> Work request: When you reach the line containing "Li1 | 0.71 |" in the entries below, begin reproducing lines exactly, and stop once the line containing "H5 | 0.05 |" is done.

> Material supplied:
============

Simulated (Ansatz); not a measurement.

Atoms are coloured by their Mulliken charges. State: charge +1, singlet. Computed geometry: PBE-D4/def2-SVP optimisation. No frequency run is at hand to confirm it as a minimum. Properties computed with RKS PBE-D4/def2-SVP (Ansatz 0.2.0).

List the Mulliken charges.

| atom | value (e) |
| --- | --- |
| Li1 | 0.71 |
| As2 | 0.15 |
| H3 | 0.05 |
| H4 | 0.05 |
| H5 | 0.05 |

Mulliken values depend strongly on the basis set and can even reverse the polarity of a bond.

============

> Task output:
| Li1 | 0.71 |
| As2 | 0.15 |
| H3 | 0.05 |
| H4 | 0.05 |
| H5 | 0.05 |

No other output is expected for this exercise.